* * * * * * * * *
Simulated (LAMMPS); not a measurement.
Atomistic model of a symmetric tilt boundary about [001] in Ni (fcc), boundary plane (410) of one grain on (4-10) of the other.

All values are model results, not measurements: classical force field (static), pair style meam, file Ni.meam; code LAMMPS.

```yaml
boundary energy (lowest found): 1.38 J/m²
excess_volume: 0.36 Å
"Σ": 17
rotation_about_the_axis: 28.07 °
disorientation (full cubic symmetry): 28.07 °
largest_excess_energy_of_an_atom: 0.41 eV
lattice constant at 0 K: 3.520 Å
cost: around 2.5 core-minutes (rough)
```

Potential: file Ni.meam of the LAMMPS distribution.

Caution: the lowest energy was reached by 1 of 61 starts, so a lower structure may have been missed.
* * * * * * * * *

Work item: Would you output, from the records above, exactly the run of lines that starts at the line containing "All values are" and ends at the line containing "Potential: file Ni.meam", and only that run?

Task answer:
All values are model results, not measurements: classical force field (static), pair style meam, file Ni.meam; code LAMMPS.

```yaml
boundary energy (lowest found): 1.38 J/m²
excess_volume: 0.36 Å
"Σ": 17
rotation_about_the_axis: 28.07 °
disorientation (full cubic symmetry): 28.07 °
largest_excess_energy_of_an_atom: 0.41 eV
lattice constant at 0 K: 3.520 Å
cost: around 2.5 core-minutes (rough)
```

Potential: file Ni.meam of the LAMMPS distribution.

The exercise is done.